***** Supplied entries *****

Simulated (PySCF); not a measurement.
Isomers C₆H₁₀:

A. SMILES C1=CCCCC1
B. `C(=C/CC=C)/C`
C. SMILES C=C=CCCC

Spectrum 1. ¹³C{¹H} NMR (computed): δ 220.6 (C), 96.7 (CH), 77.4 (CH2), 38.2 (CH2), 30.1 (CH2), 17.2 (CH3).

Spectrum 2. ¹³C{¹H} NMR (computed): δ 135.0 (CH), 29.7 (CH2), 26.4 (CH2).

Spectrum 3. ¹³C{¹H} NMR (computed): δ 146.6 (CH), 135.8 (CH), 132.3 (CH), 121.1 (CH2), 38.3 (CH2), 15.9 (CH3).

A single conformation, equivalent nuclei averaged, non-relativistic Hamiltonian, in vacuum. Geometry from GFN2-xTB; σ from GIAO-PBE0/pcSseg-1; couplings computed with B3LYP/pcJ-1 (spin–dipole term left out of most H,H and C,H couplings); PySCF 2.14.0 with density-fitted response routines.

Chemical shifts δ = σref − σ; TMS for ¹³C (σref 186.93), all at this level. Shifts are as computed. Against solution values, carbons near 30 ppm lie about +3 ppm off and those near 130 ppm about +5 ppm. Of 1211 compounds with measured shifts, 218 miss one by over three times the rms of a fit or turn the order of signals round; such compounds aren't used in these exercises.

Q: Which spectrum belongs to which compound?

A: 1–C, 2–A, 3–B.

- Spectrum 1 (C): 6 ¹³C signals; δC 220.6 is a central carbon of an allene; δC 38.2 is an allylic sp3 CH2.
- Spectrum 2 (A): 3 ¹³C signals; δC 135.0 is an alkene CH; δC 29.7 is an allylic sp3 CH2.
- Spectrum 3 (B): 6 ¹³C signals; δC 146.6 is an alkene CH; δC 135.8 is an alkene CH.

*****

Assignment
Exactly the lines above from the one with "Chemical shifts δ" to the one with "Q: Which spectrum belongs to which compound?", both included, are to be quoted; leave the rest out.

Your response
Chemical shifts δ = σref − σ; TMS for ¹³C (σref 186.93), all at this level. Shifts are as computed. Against solution values, carbons near 30 ppm lie about +3 ppm off and those near 130 ppm about +5 ppm. Of 1211 compounds with measured shifts, 218 miss one by over three times the rms of a fit or turn the order of signals round; such compounds aren't used in these exercises.

Q: Which spectrum belongs to which compound?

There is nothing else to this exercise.